# PROVIDED DATA
§ §

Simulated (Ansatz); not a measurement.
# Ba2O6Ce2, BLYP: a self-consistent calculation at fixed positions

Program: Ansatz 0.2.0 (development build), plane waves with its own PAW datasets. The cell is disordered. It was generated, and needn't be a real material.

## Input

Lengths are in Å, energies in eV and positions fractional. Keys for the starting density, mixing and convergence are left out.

§ §

Write the material above out once more, exactly as it stands.

Simulated (Ansatz); not a measurement.
# Ba2O6Ce2, BLYP: a self-consistent calculation at fixed positions

Program: Ansatz 0.2.0 (development build), plane waves with its own PAW datasets. The cell is disordered. It was generated, and needn't be a real material.

## Input

Lengths are in Å, energies in eV and positions fractional. Keys for the starting density, mixing and convergence are left out.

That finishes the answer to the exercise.